Exactly as written, restate the material below from its first line through the line containing "-1.44 | 13.3 |", and stop there.

═══ SUPPLIED MATERIAL

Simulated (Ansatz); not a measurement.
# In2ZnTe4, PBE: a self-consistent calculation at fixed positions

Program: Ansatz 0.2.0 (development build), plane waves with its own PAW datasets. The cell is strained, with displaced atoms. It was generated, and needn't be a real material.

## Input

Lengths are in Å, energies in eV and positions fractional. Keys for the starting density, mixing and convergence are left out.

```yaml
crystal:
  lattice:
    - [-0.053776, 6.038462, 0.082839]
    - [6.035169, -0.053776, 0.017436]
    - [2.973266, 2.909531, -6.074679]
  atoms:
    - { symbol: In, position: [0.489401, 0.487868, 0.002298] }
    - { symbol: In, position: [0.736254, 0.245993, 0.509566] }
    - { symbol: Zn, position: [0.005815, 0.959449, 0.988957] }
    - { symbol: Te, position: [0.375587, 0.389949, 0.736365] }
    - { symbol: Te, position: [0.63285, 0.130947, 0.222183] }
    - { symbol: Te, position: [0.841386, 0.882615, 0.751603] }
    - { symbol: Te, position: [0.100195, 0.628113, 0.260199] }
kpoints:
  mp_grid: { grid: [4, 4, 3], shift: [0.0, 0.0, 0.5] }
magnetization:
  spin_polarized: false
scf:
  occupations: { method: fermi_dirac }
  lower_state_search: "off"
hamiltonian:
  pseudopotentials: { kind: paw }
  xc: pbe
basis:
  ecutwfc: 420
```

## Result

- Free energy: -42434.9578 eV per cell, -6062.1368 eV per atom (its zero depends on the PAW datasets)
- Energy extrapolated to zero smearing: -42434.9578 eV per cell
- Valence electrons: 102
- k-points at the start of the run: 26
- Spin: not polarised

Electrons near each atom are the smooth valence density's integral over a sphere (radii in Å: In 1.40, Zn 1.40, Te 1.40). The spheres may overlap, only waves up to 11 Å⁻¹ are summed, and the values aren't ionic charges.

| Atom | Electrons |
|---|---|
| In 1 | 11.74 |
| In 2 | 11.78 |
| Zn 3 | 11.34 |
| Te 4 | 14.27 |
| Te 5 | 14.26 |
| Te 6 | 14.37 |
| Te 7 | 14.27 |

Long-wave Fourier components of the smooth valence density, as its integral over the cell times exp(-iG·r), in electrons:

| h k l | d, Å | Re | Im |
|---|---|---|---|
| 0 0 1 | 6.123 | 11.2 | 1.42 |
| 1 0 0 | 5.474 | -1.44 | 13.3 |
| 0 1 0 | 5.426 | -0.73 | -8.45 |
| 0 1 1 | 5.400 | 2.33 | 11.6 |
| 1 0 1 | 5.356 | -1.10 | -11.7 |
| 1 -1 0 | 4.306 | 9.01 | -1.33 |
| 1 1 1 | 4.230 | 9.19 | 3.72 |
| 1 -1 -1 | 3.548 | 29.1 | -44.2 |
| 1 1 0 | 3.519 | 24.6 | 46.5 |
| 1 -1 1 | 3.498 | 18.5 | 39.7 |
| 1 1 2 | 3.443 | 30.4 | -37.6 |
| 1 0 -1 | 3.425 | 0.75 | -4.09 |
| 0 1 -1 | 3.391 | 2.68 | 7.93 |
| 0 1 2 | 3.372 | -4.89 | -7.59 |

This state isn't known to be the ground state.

══════

■ ANSWER SPACE:
Simulated (Ansatz); not a measurement.
# In2ZnTe4, PBE: a self-consistent calculation at fixed positions

Program: Ansatz 0.2.0 (development build), plane waves with its own PAW datasets. The cell is strained, with displaced atoms. It was generated, and needn't be a real material.

## Input

Lengths are in Å, energies in eV and positions fractional. Keys for the starting density, mixing and convergence are left out.

```yaml
crystal:
  lattice:
    - [-0.053776, 6.038462, 0.082839]
    - [6.035169, -0.053776, 0.017436]
    - [2.973266, 2.909531, -6.074679]
  atoms:
    - { symbol: In, position: [0.489401, 0.487868, 0.002298] }
    - { symbol: In, position: [0.736254, 0.245993, 0.509566] }
    - { symbol: Zn, position: [0.005815, 0.959449, 0.988957] }
    - { symbol: Te, position: [0.375587, 0.389949, 0.736365] }
    - { symbol: Te, position: [0.63285, 0.130947, 0.222183] }
    - { symbol: Te, position: [0.841386, 0.882615, 0.751603] }
    - { symbol: Te, position: [0.100195, 0.628113, 0.260199] }
kpoints:
  mp_grid: { grid: [4, 4, 3], shift: [0.0, 0.0, 0.5] }
magnetization:
  spin_polarized: false
scf:
  occupations: { method: fermi_dirac }
  lower_state_search: "off"
hamiltonian:
  pseudopotentials: { kind: paw }
  xc: pbe
basis:
  ecutwfc: 420
```

## Result

- Free energy: -42434.9578 eV per cell, -6062.1368 eV per atom (its zero depends on the PAW datasets)
- Energy extrapolated to zero smearing: -42434.9578 eV per cell
- Valence electrons: 102
- k-points at the start of the run: 26
- Spin: not polarised

Electrons near each atom are the smooth valence density's integral over a sphere (radii in Å: In 1.40, Zn 1.40, Te 1.40). The spheres may overlap, only waves up to 11 Å⁻¹ are summed, and the values aren't ionic charges.

| Atom | Electrons |
|---|---|
| In 1 | 11.74 |
| In 2 | 11.78 |
| Zn 3 | 11.34 |
| Te 4 | 14.27 |
| Te 5 | 14.26 |
| Te 6 | 14.37 |
| Te 7 | 14.27 |

Long-wave Fourier components of the smooth valence density, as its integral over the cell times exp(-iG·r), in electrons:

| h k l | d, Å | Re | Im |
|---|---|---|---|
| 0 0 1 | 6.123 | 11.2 | 1.42 |
| 1 0 0 | 5.474 | -1.44 | 13.3 |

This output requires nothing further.